:::
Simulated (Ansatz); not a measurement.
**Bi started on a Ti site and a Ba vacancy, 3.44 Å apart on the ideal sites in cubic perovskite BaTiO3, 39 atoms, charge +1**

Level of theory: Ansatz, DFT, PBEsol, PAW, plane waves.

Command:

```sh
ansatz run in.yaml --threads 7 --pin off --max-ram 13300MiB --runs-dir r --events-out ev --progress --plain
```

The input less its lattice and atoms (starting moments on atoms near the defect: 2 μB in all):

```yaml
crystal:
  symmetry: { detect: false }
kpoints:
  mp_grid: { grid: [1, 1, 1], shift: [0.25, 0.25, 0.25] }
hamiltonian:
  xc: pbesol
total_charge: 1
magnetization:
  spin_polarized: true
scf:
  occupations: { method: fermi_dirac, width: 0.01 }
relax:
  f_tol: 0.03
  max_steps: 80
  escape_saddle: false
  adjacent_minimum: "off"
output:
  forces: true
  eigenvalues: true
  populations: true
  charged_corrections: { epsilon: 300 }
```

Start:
:::

[EXERCISE]: Repeat the listing. Keep each line precisely as shown.

[SOLUTION]:
Simulated (Ansatz); not a measurement.
**Bi started on a Ti site and a Ba vacancy, 3.44 Å apart on the ideal sites in cubic perovskite BaTiO3, 39 atoms, charge +1**

Level of theory: Ansatz, DFT, PBEsol, PAW, plane waves.

Command:

```sh
ansatz run in.yaml --threads 7 --pin off --max-ram 13300MiB --runs-dir r --events-out ev --progress --plain
```

The input less its lattice and atoms (starting moments on atoms near the defect: 2 μB in all):

```yaml
crystal:
  symmetry: { detect: false }
kpoints:
  mp_grid: { grid: [1, 1, 1], shift: [0.25, 0.25, 0.25] }
hamiltonian:
  xc: pbesol
total_charge: 1
magnetization:
  spin_polarized: true
scf:
  occupations: { method: fermi_dirac, width: 0.01 }
relax:
  f_tol: 0.03
  max_steps: 80
  escape_saddle: false
  adjacent_minimum: "off"
output:
  forces: true
  eigenvalues: true
  populations: true
  charged_corrections: { epsilon: 300 }
```

Start:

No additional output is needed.